### Action item
When you reach the line in the listing below that contains "1. It gathers: the", begin returning lines exactly as written, and stop after the line that contains "In the whole". Return no other lines.

╔══
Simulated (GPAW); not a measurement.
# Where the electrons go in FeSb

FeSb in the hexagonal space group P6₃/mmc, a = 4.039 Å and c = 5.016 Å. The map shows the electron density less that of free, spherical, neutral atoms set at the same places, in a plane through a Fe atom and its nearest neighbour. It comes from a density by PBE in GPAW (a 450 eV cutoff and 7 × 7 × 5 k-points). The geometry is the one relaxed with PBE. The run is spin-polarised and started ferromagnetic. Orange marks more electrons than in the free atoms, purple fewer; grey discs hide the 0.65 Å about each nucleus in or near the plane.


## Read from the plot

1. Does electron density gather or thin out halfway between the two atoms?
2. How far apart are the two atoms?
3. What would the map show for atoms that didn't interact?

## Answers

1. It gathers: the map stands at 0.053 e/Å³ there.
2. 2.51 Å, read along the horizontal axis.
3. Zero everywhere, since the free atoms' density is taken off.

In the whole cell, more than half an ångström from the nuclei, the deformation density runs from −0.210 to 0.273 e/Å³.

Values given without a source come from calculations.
╚══

### Exercise solution
1. It gathers: the map stands at 0.053 e/Å³ there.
2. 2.51 Å, read along the horizontal axis.
3. Zero everywhere, since the free atoms' density is taken off.

In the whole cell, more than half an ångström from the nuclei, the deformation density runs from −0.210 to 0.273 e/Å³.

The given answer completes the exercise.